--------------------------------------------------

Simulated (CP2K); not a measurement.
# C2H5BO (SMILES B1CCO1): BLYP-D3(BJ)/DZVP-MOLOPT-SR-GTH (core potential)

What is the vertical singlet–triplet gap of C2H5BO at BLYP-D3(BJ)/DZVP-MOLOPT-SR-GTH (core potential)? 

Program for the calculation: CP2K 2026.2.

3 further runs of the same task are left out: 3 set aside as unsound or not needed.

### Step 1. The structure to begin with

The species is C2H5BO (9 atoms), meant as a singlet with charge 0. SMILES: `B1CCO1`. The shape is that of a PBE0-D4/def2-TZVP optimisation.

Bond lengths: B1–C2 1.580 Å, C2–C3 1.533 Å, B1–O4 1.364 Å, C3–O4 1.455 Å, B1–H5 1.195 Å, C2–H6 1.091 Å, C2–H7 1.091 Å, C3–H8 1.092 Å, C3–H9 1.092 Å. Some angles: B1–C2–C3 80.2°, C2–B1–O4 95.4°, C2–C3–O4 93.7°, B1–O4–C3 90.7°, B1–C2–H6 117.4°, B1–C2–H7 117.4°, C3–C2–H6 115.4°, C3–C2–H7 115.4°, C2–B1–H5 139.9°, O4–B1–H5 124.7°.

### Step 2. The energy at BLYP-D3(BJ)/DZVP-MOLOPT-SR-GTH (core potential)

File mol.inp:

--------------------------------------------------

Action item: The answer should hold only the lines from the start of the records above through the line containing "Program for the calculation: CP2K 2026.2.", each set down exactly.

Expected answer:
Simulated (CP2K); not a measurement.
# C2H5BO (SMILES B1CCO1): BLYP-D3(BJ)/DZVP-MOLOPT-SR-GTH (core potential)

What is the vertical singlet–triplet gap of C2H5BO at BLYP-D3(BJ)/DZVP-MOLOPT-SR-GTH (core potential)? 

Program for the calculation: CP2K 2026.2.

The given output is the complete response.